'''

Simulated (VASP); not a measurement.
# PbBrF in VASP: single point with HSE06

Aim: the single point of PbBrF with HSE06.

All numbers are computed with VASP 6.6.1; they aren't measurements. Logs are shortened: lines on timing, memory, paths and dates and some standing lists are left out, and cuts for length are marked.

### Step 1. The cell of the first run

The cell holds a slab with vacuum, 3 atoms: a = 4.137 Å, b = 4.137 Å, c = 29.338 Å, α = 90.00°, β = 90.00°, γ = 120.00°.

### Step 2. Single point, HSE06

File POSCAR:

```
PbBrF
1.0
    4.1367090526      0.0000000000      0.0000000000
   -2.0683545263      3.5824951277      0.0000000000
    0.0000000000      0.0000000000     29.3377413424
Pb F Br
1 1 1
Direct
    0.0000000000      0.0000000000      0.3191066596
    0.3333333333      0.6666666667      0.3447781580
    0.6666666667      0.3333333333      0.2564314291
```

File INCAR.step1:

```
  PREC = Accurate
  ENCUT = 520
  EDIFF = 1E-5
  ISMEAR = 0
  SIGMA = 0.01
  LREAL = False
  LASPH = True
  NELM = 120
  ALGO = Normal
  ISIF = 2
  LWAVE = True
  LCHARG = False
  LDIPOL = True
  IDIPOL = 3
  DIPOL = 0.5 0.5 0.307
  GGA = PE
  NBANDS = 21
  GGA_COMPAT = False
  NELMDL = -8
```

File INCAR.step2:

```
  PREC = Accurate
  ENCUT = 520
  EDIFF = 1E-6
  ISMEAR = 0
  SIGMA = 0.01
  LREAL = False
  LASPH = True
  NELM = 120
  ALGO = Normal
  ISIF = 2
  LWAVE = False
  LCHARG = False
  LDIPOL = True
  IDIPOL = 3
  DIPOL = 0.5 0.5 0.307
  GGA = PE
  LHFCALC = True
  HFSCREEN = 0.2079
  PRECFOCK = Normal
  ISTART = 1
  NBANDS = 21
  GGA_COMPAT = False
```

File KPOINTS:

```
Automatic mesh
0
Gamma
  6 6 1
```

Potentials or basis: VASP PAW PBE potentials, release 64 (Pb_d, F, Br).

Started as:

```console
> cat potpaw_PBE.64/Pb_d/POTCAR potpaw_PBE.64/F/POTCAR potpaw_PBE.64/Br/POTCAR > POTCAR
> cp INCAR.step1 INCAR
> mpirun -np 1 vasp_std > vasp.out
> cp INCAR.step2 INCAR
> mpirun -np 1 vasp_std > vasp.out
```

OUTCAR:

'''

## Required action:
Restate the data verbatim through the "Aim: the single point of PbBrF with HSE06." line.

## Expected answer:
Simulated (VASP); not a measurement.
# PbBrF in VASP: single point with HSE06

Aim: the single point of PbBrF with HSE06.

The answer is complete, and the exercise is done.